Dataset content:
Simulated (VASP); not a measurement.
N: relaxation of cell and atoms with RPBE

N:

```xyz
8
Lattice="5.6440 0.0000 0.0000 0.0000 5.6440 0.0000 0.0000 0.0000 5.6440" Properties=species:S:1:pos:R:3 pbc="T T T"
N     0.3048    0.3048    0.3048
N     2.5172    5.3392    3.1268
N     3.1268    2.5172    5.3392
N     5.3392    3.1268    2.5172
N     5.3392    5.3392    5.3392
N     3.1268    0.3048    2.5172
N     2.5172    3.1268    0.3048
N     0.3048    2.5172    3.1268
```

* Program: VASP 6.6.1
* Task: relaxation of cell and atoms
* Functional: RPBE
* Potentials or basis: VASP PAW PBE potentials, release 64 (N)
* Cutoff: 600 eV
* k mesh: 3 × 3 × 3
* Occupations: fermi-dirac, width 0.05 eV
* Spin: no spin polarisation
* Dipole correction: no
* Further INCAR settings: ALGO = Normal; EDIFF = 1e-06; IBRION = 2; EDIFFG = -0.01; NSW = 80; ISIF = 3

Exercise: For the listing above, print only the lines starting at the line containing "no spin polarisation" and ending at the line containing "Dipole correction: no", exactly, both included.

Result:
* Spin: no spin polarisation
* Dipole correction: no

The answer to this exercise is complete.